## [Data to examine]
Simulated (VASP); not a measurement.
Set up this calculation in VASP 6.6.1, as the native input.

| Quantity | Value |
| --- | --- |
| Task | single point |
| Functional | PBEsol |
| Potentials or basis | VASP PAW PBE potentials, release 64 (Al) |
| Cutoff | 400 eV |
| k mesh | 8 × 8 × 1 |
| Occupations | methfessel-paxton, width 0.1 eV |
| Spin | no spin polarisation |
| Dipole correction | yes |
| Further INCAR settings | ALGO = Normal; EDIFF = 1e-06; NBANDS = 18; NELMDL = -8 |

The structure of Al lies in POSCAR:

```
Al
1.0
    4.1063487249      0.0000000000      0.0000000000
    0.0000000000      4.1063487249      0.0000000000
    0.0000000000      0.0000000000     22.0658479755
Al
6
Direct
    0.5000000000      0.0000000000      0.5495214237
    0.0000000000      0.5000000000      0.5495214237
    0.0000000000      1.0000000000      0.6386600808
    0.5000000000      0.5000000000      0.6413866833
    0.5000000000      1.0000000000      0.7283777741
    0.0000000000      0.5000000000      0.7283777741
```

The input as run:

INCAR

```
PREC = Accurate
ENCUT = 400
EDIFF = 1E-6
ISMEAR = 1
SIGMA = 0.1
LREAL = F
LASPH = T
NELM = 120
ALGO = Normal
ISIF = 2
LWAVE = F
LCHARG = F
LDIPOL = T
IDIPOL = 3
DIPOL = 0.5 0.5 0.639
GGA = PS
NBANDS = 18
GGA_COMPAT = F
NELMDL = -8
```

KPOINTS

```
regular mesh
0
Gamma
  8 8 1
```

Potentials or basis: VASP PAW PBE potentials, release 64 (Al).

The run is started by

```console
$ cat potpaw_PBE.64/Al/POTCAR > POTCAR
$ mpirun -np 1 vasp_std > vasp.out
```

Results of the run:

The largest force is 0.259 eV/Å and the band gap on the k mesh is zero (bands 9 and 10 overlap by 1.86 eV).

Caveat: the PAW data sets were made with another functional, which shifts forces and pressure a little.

## [Assignment]
Extract from the records above the lines from the one containing "Quantity | Value |" to the one containing "correction | yes |", both lines included, exactly as they appear and with nothing else.

## [Solution]
| Quantity | Value |
| --- | --- |
| Task | single point |
| Functional | PBEsol |
| Potentials or basis | VASP PAW PBE potentials, release 64 (Al) |
| Cutoff | 400 eV |
| k mesh | 8 × 8 × 1 |
| Occupations | methfessel-paxton, width 0.1 eV |
| Spin | no spin polarisation |
| Dipole correction | yes |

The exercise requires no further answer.